ASSIGNED TASK: Without adding or dropping anything, copy the entries below.

GIVEN DATA:
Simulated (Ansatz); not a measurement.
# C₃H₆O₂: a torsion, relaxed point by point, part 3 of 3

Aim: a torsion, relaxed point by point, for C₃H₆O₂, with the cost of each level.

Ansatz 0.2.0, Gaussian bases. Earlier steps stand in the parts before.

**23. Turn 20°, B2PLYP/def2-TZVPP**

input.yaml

EXERCISE RESPONSE:
Simulated (Ansatz); not a measurement.
# C₃H₆O₂: a torsion, relaxed point by point, part 3 of 3

Aim: a torsion, relaxed point by point, for C₃H₆O₂, with the cost of each level.

Ansatz 0.2.0, Gaussian bases. Earlier steps stand in the parts before.

**23. Turn 20°, B2PLYP/def2-TZVPP**

input.yaml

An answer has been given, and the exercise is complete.